------

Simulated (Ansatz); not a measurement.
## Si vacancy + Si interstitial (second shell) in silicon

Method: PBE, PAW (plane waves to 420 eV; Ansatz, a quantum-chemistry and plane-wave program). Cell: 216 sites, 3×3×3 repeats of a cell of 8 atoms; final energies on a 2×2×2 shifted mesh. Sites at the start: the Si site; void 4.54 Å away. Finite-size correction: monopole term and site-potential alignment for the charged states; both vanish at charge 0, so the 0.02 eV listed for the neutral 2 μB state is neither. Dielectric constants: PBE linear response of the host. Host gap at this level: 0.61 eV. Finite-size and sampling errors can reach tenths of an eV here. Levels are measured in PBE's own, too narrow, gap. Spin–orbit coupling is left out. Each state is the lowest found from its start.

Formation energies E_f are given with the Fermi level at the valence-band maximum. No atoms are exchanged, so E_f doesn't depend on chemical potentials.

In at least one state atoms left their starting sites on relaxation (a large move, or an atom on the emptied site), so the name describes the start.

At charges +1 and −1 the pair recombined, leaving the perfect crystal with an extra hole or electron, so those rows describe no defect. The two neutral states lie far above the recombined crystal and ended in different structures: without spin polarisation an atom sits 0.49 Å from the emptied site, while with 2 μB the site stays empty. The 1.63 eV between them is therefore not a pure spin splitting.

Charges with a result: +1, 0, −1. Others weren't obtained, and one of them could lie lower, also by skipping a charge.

------

*Work item*:
Write the lines again exactly, from the first line of the material above to the line that includes "## Si vacancy", both included. Leave out all the rest.

*Response area*:
Simulated (Ansatz); not a measurement.
## Si vacancy + Si interstitial (second shell) in silicon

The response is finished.